Output a verbatim copy of the data, cut off after the line that contains "3.57 (xx = yy), 3.31 (zz).".

(ENTRIES PROVIDED begins)
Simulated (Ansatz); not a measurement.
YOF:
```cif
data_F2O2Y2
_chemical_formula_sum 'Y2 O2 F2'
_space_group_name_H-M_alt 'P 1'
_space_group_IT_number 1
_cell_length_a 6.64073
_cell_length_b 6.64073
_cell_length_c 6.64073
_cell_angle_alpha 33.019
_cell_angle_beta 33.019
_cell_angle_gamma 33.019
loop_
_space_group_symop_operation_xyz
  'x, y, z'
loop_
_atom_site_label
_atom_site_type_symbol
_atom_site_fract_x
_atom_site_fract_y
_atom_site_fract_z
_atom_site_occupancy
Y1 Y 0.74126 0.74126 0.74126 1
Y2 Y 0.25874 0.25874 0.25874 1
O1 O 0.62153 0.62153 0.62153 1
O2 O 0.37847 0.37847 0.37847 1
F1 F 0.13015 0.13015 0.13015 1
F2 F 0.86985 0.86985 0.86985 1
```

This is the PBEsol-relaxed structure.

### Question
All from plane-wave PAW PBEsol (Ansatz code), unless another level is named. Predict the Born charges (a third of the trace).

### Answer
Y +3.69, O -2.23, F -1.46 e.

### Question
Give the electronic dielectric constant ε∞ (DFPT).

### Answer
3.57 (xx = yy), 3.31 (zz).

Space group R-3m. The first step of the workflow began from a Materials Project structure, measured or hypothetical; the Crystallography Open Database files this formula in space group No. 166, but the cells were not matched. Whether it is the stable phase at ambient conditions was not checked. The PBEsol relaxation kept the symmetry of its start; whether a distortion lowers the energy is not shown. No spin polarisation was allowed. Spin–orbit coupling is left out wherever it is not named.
(ENTRIES PROVIDED ends)

### RESULT
Simulated (Ansatz); not a measurement.
YOF:
```cif
data_F2O2Y2
_chemical_formula_sum 'Y2 O2 F2'
_space_group_name_H-M_alt 'P 1'
_space_group_IT_number 1
_cell_length_a 6.64073
_cell_length_b 6.64073
_cell_length_c 6.64073
_cell_angle_alpha 33.019
_cell_angle_beta 33.019
_cell_angle_gamma 33.019
loop_
_space_group_symop_operation_xyz
  'x, y, z'
loop_
_atom_site_label
_atom_site_type_symbol
_atom_site_fract_x
_atom_site_fract_y
_atom_site_fract_z
_atom_site_occupancy
Y1 Y 0.74126 0.74126 0.74126 1
Y2 Y 0.25874 0.25874 0.25874 1
O1 O 0.62153 0.62153 0.62153 1
O2 O 0.37847 0.37847 0.37847 1
F1 F 0.13015 0.13015 0.13015 1
F2 F 0.86985 0.86985 0.86985 1
```

This is the PBEsol-relaxed structure.

### Question
All from plane-wave PAW PBEsol (Ansatz code), unless another level is named. Predict the Born charges (a third of the trace).

### Answer
Y +3.69, O -2.23, F -1.46 e.

### Question
Give the electronic dielectric constant ε∞ (DFPT).

### Answer
3.57 (xx = yy), 3.31 (zz).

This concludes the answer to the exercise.